★ ★ ★ ★ ★ ★ ★
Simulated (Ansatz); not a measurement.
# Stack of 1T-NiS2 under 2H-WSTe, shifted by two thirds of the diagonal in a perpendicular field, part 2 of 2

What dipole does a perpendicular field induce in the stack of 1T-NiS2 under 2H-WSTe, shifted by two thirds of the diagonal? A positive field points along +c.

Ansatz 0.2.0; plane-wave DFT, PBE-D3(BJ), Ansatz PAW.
★ ★ ★ ★ ★ ★ ★

## ASSIGNMENT
I'd like the entries above reproduced in full, exactly as they stand.

## ANSWER BOX
Simulated (Ansatz); not a measurement.
# Stack of 1T-NiS2 under 2H-WSTe, shifted by two thirds of the diagonal in a perpendicular field, part 2 of 2

What dipole does a perpendicular field induce in the stack of 1T-NiS2 under 2H-WSTe, shifted by two thirds of the diagonal? A positive field points along +c.

Ansatz 0.2.0; plane-wave DFT, PBE-D3(BJ), Ansatz PAW.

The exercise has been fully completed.